GIVEN RECORDS:
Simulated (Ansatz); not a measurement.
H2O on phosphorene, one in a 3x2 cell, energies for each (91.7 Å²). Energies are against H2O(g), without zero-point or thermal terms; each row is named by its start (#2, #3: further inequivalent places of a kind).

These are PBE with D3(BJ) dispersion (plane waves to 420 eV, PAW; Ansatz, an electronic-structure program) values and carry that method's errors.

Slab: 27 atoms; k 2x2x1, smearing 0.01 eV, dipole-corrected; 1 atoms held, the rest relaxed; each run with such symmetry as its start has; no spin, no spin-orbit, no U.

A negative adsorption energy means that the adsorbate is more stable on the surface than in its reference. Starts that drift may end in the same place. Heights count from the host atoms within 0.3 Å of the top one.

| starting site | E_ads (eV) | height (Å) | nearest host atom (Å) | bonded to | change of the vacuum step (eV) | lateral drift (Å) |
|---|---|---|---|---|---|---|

WORK ITEM: A full, exact repeat of the entries above is required.

TASK ANSWER:
Simulated (Ansatz); not a measurement.
H2O on phosphorene, one in a 3x2 cell, energies for each (91.7 Å²). Energies are against H2O(g), without zero-point or thermal terms; each row is named by its start (#2, #3: further inequivalent places of a kind).

These are PBE with D3(BJ) dispersion (plane waves to 420 eV, PAW; Ansatz, an electronic-structure program) values and carry that method's errors.

Slab: 27 atoms; k 2x2x1, smearing 0.01 eV, dipole-corrected; 1 atoms held, the rest relaxed; each run with such symmetry as its start has; no spin, no spin-orbit, no U.

A negative adsorption energy means that the adsorbate is more stable on the surface than in its reference. Starts that drift may end in the same place. Heights count from the host atoms within 0.3 Å of the top one.

| starting site | E_ads (eV) | height (Å) | nearest host atom (Å) | bonded to | change of the vacuum step (eV) | lateral drift (Å) |
|---|---|---|---|---|---|---|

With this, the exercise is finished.